__Exercise__. Print every line of the listing below, starting with the line that holds "2 | 3.022 | 0.14 | 0.00 |" and going on through the line that holds "-4.25 | 0.00 |", both included, and print nothing else.

__Excerpted records__.
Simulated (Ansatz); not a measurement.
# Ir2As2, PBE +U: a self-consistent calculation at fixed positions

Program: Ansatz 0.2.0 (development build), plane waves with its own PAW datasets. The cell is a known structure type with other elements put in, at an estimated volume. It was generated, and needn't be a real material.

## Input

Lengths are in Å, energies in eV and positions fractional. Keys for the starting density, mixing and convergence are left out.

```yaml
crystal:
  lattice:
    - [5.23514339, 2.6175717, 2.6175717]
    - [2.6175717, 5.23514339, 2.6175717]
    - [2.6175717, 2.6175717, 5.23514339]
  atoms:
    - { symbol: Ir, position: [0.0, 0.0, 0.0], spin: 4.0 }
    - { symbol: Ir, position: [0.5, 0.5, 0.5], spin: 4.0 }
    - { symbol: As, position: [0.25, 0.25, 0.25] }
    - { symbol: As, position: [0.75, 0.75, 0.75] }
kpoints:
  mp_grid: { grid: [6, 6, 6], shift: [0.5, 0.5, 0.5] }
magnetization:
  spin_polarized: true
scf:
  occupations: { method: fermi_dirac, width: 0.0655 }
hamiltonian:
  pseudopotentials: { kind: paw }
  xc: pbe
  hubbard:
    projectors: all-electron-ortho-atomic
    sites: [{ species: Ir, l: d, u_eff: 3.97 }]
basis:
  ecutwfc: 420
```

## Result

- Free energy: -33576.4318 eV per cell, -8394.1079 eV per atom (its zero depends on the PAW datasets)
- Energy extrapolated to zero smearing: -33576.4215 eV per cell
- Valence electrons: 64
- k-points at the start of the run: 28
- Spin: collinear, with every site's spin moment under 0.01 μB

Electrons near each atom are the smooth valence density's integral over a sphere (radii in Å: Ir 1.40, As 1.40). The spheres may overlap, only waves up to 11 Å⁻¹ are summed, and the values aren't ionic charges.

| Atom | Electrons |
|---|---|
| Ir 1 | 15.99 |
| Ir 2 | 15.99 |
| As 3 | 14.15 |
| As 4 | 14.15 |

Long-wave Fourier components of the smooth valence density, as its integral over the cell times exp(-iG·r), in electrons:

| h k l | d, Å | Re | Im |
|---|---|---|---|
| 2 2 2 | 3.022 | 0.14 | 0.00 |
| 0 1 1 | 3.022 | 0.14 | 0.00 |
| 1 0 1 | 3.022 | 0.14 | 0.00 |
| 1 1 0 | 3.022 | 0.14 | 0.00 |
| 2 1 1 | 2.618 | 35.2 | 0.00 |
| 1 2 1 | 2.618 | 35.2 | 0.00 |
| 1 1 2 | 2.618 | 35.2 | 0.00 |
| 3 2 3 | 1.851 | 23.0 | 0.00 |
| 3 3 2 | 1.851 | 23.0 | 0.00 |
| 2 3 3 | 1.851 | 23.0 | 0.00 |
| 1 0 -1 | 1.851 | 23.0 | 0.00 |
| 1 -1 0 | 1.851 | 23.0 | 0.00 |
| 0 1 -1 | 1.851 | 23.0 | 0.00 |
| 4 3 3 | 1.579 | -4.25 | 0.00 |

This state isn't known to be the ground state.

__Answer space__.
| 2 2 2 | 3.022 | 0.14 | 0.00 |
| 0 1 1 | 3.022 | 0.14 | 0.00 |
| 1 0 1 | 3.022 | 0.14 | 0.00 |
| 1 1 0 | 3.022 | 0.14 | 0.00 |
| 2 1 1 | 2.618 | 35.2 | 0.00 |
| 1 2 1 | 2.618 | 35.2 | 0.00 |
| 1 1 2 | 2.618 | 35.2 | 0.00 |
| 3 2 3 | 1.851 | 23.0 | 0.00 |
| 3 3 2 | 1.851 | 23.0 | 0.00 |
| 2 3 3 | 1.851 | 23.0 | 0.00 |
| 1 0 -1 | 1.851 | 23.0 | 0.00 |
| 1 -1 0 | 1.851 | 23.0 | 0.00 |
| 0 1 -1 | 1.851 | 23.0 | 0.00 |
| 4 3 3 | 1.579 | -4.25 | 0.00 |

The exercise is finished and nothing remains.